_Brief_
Return each entry exactly, with none missing.

··· Data for review

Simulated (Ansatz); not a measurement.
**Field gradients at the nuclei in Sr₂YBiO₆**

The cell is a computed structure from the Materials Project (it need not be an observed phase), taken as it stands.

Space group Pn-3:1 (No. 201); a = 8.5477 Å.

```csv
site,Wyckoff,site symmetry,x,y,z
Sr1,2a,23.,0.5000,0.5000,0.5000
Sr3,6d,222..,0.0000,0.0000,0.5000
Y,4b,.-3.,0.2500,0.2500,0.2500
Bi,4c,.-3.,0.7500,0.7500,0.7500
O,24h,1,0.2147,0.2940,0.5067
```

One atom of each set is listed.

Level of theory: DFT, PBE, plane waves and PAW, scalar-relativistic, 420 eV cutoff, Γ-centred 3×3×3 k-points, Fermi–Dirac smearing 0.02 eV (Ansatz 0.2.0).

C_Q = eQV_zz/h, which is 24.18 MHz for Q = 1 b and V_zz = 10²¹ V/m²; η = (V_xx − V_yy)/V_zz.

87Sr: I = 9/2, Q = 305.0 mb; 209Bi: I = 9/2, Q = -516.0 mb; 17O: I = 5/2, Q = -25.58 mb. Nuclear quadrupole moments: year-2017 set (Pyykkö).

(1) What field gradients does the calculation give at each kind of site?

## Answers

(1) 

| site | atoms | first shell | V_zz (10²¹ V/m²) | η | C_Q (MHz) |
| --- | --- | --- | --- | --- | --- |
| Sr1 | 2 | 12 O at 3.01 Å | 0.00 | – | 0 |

······

_Your response_
Simulated (Ansatz); not a measurement.
**Field gradients at the nuclei in Sr₂YBiO₆**

The cell is a computed structure from the Materials Project (it need not be an observed phase), taken as it stands.

Space group Pn-3:1 (No. 201); a = 8.5477 Å.

```csv
site,Wyckoff,site symmetry,x,y,z
Sr1,2a,23.,0.5000,0.5000,0.5000
Sr3,6d,222..,0.0000,0.0000,0.5000
Y,4b,.-3.,0.2500,0.2500,0.2500
Bi,4c,.-3.,0.7500,0.7500,0.7500
O,24h,1,0.2147,0.2940,0.5067
```

One atom of each set is listed.

Level of theory: DFT, PBE, plane waves and PAW, scalar-relativistic, 420 eV cutoff, Γ-centred 3×3×3 k-points, Fermi–Dirac smearing 0.02 eV (Ansatz 0.2.0).

C_Q = eQV_zz/h, which is 24.18 MHz for Q = 1 b and V_zz = 10²¹ V/m²; η = (V_xx − V_yy)/V_zz.

87Sr: I = 9/2, Q = 305.0 mb; 209Bi: I = 9/2, Q = -516.0 mb; 17O: I = 5/2, Q = -25.58 mb. Nuclear quadrupole moments: year-2017 set (Pyykkö).

(1) What field gradients does the calculation give at each kind of site?

## Answers

(1) 

| site | atoms | first shell | V_zz (10²¹ V/m²) | η | C_Q (MHz) |
| --- | --- | --- | --- | --- | --- |
| Sr1 | 2 | 12 O at 3.01 Å | 0.00 | – | 0 |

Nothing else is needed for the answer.